**Assigned task**
Reproduce the records exactly through the line with "Defect calculation: Ce".

**Information**
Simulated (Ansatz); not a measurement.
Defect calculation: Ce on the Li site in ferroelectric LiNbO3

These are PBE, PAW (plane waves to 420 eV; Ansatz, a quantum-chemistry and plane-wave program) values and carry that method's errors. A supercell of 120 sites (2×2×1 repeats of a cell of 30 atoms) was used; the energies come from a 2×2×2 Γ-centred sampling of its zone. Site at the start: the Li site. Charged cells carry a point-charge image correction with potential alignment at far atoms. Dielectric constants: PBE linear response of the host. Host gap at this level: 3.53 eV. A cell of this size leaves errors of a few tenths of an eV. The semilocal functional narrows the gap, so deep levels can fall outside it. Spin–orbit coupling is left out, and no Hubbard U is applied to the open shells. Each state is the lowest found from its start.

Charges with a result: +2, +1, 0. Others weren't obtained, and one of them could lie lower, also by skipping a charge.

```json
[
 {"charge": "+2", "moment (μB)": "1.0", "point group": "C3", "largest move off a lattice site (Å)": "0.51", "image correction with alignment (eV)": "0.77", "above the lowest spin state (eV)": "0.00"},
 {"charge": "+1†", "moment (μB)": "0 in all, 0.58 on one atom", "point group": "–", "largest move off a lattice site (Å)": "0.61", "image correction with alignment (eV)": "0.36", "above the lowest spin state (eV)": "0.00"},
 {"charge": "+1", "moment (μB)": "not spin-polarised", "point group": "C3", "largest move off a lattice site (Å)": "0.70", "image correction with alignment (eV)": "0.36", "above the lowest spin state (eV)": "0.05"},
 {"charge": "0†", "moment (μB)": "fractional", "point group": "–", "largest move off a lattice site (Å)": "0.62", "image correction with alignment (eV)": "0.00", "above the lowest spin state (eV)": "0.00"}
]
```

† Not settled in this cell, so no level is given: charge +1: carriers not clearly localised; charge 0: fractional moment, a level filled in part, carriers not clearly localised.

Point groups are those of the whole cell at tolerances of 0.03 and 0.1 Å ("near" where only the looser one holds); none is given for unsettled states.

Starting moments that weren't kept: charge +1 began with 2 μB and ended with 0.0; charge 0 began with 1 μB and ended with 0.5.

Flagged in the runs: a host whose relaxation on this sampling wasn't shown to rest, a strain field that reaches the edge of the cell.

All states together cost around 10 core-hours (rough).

**Task solution**
Simulated (Ansatz); not a measurement.
Defect calculation: Ce on the Li site in ferroelectric LiNbO3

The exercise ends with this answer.